-- -- --

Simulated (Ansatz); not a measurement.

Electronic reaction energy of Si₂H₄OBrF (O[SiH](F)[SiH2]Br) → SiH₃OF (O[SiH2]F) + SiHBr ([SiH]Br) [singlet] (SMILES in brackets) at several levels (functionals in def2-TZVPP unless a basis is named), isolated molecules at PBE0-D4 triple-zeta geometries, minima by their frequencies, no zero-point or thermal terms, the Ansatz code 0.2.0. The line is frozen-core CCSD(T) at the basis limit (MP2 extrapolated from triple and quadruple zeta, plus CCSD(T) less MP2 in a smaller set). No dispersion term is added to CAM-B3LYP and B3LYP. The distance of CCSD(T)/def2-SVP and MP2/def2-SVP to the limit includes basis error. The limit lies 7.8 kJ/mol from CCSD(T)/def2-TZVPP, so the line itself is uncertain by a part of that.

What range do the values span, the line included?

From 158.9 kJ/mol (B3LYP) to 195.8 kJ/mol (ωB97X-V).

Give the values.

-- -- --

WORK ITEM >>
The records above need to be transcribed in full. Keep every character unchanged.

WRITTEN ANSWER >>
Simulated (Ansatz); not a measurement.

Electronic reaction energy of Si₂H₄OBrF (O[SiH](F)[SiH2]Br) → SiH₃OF (O[SiH2]F) + SiHBr ([SiH]Br) [singlet] (SMILES in brackets) at several levels (functionals in def2-TZVPP unless a basis is named), isolated molecules at PBE0-D4 triple-zeta geometries, minima by their frequencies, no zero-point or thermal terms, the Ansatz code 0.2.0. The line is frozen-core CCSD(T) at the basis limit (MP2 extrapolated from triple and quadruple zeta, plus CCSD(T) less MP2 in a smaller set). No dispersion term is added to CAM-B3LYP and B3LYP. The distance of CCSD(T)/def2-SVP and MP2/def2-SVP to the limit includes basis error. The limit lies 7.8 kJ/mol from CCSD(T)/def2-TZVPP, so the line itself is uncertain by a part of that.

What range do the values span, the line included?

From 158.9 kJ/mol (B3LYP) to 195.8 kJ/mol (ωB97X-V).

Give the values.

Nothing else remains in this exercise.